# Given data
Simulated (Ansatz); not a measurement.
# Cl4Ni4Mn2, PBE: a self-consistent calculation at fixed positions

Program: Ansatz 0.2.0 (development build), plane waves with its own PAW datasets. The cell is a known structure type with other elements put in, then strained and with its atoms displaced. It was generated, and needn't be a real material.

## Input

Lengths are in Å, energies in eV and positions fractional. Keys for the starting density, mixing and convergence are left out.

# Required action
Restate the records word for word, leaving nothing out.

# Your response
Simulated (Ansatz); not a measurement.
# Cl4Ni4Mn2, PBE: a self-consistent calculation at fixed positions

Program: Ansatz 0.2.0 (development build), plane waves with its own PAW datasets. The cell is a known structure type with other elements put in, then strained and with its atoms displaced. It was generated, and needn't be a real material.

## Input

Lengths are in Å, energies in eV and positions fractional. Keys for the starting density, mixing and convergence are left out.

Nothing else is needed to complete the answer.